### ASSIGNED TASK
The complete listing, repeated precisely, must form the answer.

= = =

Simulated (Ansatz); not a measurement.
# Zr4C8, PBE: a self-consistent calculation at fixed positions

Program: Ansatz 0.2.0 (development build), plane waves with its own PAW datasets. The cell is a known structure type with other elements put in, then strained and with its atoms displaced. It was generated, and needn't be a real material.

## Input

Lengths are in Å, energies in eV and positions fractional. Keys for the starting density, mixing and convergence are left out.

= = =

### EXPECTED ANSWER
Simulated (Ansatz); not a measurement.
# Zr4C8, PBE: a self-consistent calculation at fixed positions

Program: Ansatz 0.2.0 (development build), plane waves with its own PAW datasets. The cell is a known structure type with other elements put in, then strained and with its atoms displaced. It was generated, and needn't be a real material.

## Input

Lengths are in Å, energies in eV and positions fractional. Keys for the starting density, mixing and convergence are left out.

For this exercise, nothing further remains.